(Information supplied)
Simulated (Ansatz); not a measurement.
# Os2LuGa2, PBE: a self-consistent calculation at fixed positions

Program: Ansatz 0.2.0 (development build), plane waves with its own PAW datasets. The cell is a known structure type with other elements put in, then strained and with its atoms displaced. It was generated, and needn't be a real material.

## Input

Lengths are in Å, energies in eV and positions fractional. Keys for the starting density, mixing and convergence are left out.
(End Information supplied)

▶ **Assigned task**:
Copy out every entry again, exactly as it was given.

▶ **Reply**:
Simulated (Ansatz); not a measurement.
# Os2LuGa2, PBE: a self-consistent calculation at fixed positions

Program: Ansatz 0.2.0 (development build), plane waves with its own PAW datasets. The cell is a known structure type with other elements put in, then strained and with its atoms displaced. It was generated, and needn't be a real material.

## Input

Lengths are in Å, energies in eV and positions fractional. Keys for the starting density, mixing and convergence are left out.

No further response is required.